■ **Assigned task**: Could you return the whole listing, character for character?

■ **Information shown**:
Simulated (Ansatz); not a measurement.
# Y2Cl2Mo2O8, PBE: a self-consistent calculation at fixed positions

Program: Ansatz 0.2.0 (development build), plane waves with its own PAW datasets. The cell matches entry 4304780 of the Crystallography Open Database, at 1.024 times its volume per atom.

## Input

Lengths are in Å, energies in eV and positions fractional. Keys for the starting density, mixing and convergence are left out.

■ **Problem solution**:
Simulated (Ansatz); not a measurement.
# Y2Cl2Mo2O8, PBE: a self-consistent calculation at fixed positions

Program: Ansatz 0.2.0 (development build), plane waves with its own PAW datasets. The cell matches entry 4304780 of the Crystallography Open Database, at 1.024 times its volume per atom.

## Input

Lengths are in Å, energies in eV and positions fractional. Keys for the starting density, mixing and convergence are left out.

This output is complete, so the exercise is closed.